__WORK TASK__
Your task is to copy the lines of the data below from the line holding "### Step 2. Zone-centre response" through the line holding "The cell comes", inclusive, exactly and with nothing added.

__INFORMATION__
════════
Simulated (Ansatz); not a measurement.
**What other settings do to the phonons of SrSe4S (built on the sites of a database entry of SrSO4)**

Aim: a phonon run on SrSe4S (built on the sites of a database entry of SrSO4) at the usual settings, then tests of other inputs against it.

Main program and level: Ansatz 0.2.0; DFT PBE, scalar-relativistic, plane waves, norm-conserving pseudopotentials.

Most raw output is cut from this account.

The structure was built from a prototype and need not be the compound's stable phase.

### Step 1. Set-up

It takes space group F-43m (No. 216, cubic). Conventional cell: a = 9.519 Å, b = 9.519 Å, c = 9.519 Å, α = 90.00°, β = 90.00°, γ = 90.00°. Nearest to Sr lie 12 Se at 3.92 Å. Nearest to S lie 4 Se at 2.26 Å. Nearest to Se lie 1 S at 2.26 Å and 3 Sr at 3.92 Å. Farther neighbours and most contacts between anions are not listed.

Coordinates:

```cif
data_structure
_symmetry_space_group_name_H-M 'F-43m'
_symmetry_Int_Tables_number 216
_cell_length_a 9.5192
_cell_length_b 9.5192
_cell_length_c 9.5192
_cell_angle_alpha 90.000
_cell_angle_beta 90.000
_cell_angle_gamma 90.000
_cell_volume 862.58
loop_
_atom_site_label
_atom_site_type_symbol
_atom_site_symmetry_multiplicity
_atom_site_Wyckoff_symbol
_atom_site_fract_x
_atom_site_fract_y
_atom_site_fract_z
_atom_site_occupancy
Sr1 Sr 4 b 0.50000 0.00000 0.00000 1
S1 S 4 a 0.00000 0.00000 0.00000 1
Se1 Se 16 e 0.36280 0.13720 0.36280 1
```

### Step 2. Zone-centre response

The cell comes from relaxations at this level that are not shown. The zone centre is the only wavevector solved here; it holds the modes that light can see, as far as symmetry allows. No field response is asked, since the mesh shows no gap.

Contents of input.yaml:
════════

__RESPONSE BOX__
### Step 2. Zone-centre response

The cell comes from relaxations at this level that are not shown. The zone centre is the only wavevector solved here; it holds the modes that light can see, as far as symmetry allows. No field response is asked, since the mesh shows no gap.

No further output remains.